#### Activity:
Exactly as they appear, restate the lines of the material, from the first through the one containing "The picture shows: C5H7BCl".

#### Records supplied:
********

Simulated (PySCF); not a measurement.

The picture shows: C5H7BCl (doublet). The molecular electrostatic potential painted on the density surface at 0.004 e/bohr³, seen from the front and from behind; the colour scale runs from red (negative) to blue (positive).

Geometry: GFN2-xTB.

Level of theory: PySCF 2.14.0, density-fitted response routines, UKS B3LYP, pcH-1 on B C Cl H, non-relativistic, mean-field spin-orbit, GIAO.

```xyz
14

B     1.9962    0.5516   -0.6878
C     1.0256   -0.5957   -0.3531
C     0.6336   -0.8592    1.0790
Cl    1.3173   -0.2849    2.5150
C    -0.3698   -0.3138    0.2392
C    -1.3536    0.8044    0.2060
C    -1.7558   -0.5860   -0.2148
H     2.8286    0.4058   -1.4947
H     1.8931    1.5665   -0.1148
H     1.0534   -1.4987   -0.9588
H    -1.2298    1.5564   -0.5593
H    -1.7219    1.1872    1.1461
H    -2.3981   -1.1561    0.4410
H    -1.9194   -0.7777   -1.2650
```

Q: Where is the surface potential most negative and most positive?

********

#### Reply:
Simulated (PySCF); not a measurement.

The picture shows: C5H7BCl (doublet). The molecular electrostatic potential painted on the density surface at 0.004 e/bohr³, seen from the front and from behind; the colour scale runs from red (negative) to blue (positive).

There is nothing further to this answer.